START Extracted entries

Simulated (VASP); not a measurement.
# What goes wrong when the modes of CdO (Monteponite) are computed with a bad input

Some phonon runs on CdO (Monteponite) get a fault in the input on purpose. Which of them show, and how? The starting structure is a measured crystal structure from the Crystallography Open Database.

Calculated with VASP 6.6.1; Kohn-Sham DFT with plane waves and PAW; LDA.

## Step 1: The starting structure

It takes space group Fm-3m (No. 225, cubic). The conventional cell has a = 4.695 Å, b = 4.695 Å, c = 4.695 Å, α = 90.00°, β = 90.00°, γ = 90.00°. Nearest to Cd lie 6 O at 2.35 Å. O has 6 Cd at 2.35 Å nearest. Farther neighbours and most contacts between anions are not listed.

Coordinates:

END Extracted entries

▸ Activity:
Your answer must be the full listing, copied exactly.

▸ Task result:
Simulated (VASP); not a measurement.
# What goes wrong when the modes of CdO (Monteponite) are computed with a bad input

Some phonon runs on CdO (Monteponite) get a fault in the input on purpose. Which of them show, and how? The starting structure is a measured crystal structure from the Crystallography Open Database.

Calculated with VASP 6.6.1; Kohn-Sham DFT with plane waves and PAW; LDA.

## Step 1: The starting structure

It takes space group Fm-3m (No. 225, cubic). The conventional cell has a = 4.695 Å, b = 4.695 Å, c = 4.695 Å, α = 90.00°, β = 90.00°, γ = 90.00°. Nearest to Cd lie 6 O at 2.35 Å. O has 6 Cd at 2.35 Å nearest. Farther neighbours and most contacts between anions are not listed.

Coordinates:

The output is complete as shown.